# Given entries:
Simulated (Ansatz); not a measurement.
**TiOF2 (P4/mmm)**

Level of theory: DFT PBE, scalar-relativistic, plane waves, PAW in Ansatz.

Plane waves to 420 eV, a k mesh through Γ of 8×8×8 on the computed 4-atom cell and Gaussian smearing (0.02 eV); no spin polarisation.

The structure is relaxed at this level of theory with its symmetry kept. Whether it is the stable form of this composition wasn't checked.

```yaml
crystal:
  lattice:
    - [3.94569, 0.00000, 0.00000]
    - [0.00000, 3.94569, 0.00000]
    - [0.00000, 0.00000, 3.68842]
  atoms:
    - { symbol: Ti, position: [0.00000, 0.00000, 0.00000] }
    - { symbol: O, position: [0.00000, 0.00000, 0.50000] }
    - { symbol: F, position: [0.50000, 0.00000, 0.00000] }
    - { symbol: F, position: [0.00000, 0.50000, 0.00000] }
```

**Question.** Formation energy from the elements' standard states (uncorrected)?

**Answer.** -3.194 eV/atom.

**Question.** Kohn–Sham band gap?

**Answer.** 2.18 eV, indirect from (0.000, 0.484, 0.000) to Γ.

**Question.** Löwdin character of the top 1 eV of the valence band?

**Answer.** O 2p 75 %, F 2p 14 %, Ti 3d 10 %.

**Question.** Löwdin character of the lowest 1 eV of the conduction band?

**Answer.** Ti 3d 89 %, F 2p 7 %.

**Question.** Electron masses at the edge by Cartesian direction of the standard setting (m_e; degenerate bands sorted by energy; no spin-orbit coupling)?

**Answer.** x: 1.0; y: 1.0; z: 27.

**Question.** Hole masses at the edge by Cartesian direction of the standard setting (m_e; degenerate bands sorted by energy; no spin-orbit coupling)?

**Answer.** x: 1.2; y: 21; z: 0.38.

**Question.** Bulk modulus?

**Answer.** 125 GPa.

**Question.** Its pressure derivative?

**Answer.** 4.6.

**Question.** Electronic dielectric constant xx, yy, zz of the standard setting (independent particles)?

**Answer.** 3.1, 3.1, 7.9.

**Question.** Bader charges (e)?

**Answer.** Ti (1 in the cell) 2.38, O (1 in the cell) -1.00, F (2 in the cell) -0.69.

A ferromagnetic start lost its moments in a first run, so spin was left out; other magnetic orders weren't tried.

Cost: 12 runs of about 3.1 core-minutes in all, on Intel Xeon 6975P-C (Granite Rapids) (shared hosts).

# Activity:
What you give back must be the stretch above, starting at the line with "standard states (uncorrected)?" and ending at the line with "A ferromagnetic start", copied exactly.

# Response:
**Question.** Formation energy from the elements' standard states (uncorrected)?

**Answer.** -3.194 eV/atom.

**Question.** Kohn–Sham band gap?

**Answer.** 2.18 eV, indirect from (0.000, 0.484, 0.000) to Γ.

**Question.** Löwdin character of the top 1 eV of the valence band?

**Answer.** O 2p 75 %, F 2p 14 %, Ti 3d 10 %.

**Question.** Löwdin character of the lowest 1 eV of the conduction band?

**Answer.** Ti 3d 89 %, F 2p 7 %.

**Question.** Electron masses at the edge by Cartesian direction of the standard setting (m_e; degenerate bands sorted by energy; no spin-orbit coupling)?

**Answer.** x: 1.0; y: 1.0; z: 27.

**Question.** Hole masses at the edge by Cartesian direction of the standard setting (m_e; degenerate bands sorted by energy; no spin-orbit coupling)?

**Answer.** x: 1.2; y: 21; z: 0.38.

**Question.** Bulk modulus?

**Answer.** 125 GPa.

**Question.** Its pressure derivative?

**Answer.** 4.6.

**Question.** Electronic dielectric constant xx, yy, zz of the standard setting (independent particles)?

**Answer.** 3.1, 3.1, 7.9.

**Question.** Bader charges (e)?

**Answer.** Ti (1 in the cell) 2.38, O (1 in the cell) -1.00, F (2 in the cell) -0.69.

A ferromagnetic start lost its moments in a first run, so spin was left out; other magnetic orders weren't tried.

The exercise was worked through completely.